=======
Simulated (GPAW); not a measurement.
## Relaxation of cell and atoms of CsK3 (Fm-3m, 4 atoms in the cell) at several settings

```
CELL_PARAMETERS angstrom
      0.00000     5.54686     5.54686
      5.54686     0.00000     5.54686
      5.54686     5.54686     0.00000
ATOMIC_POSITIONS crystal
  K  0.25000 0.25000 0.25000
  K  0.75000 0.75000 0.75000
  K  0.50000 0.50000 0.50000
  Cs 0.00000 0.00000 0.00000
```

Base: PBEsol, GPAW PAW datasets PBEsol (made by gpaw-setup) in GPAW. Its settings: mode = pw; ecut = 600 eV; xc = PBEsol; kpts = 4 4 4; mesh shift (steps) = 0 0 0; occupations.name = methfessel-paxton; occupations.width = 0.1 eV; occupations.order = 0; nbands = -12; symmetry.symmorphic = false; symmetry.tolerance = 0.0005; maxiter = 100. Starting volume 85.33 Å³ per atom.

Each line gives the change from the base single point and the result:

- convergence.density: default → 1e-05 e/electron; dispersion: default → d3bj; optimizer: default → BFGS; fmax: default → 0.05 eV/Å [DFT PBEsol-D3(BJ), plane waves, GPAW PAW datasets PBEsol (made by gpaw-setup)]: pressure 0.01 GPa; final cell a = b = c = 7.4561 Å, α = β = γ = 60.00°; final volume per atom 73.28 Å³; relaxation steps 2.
=======

Task item:
Reproduce the entries exactly, starting at their first line and stopping after the line with "Each line gives".

Worked solution:
Simulated (GPAW); not a measurement.
## Relaxation of cell and atoms of CsK3 (Fm-3m, 4 atoms in the cell) at several settings

```
CELL_PARAMETERS angstrom
      0.00000     5.54686     5.54686
      5.54686     0.00000     5.54686
      5.54686     5.54686     0.00000
ATOMIC_POSITIONS crystal
  K  0.25000 0.25000 0.25000
  K  0.75000 0.75000 0.75000
  K  0.50000 0.50000 0.50000
  Cs 0.00000 0.00000 0.00000
```

Base: PBEsol, GPAW PAW datasets PBEsol (made by gpaw-setup) in GPAW. Its settings: mode = pw; ecut = 600 eV; xc = PBEsol; kpts = 4 4 4; mesh shift (steps) = 0 0 0; occupations.name = methfessel-paxton; occupations.width = 0.1 eV; occupations.order = 0; nbands = -12; symmetry.symmorphic = false; symmetry.tolerance = 0.0005; maxiter = 100. Starting volume 85.33 Å³ per atom.

Each line gives the change from the base single point and the result:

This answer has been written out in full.